Brief: In the material below, the lines from the one containing "(x, y, z), μB |" through the one containing "Å | Re | Im |" are to be given again exactly, ends included, and no others.

Extracted entries:
Start of Block

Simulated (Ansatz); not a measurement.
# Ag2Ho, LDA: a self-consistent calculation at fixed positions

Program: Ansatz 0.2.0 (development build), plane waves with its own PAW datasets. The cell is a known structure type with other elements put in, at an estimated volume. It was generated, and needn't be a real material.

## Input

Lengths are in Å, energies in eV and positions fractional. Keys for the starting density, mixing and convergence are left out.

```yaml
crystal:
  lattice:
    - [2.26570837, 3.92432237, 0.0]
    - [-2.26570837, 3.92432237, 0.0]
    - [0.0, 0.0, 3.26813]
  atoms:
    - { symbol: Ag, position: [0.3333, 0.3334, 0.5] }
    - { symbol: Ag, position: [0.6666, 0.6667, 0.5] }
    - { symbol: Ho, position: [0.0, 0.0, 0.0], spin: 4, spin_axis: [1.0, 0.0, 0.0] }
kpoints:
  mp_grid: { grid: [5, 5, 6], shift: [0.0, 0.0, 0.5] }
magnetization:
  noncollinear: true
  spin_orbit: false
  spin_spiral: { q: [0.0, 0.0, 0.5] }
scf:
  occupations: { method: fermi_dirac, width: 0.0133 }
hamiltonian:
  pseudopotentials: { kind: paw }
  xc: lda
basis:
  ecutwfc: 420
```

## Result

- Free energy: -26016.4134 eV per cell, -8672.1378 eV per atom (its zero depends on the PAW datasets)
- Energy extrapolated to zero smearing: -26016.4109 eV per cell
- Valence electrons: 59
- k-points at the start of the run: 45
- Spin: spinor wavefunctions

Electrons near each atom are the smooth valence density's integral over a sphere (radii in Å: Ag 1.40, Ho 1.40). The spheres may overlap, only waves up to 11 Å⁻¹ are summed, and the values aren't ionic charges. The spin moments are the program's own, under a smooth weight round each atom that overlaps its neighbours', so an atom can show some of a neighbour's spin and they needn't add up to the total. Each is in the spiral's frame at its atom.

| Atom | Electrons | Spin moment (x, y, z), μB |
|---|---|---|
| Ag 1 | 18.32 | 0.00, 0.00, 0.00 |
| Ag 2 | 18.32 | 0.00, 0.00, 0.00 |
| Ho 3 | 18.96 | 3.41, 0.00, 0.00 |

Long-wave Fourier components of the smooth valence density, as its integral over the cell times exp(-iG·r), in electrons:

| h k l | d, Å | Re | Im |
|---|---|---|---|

End of Block

Exercise solution:
| Atom | Electrons | Spin moment (x, y, z), μB |
|---|---|---|
| Ag 1 | 18.32 | 0.00, 0.00, 0.00 |
| Ag 2 | 18.32 | 0.00, 0.00, 0.00 |
| Ho 3 | 18.96 | 3.41, 0.00, 0.00 |

Long-wave Fourier components of the smooth valence density, as its integral over the cell times exp(-iG·r), in electrons:

| h k l | d, Å | Re | Im |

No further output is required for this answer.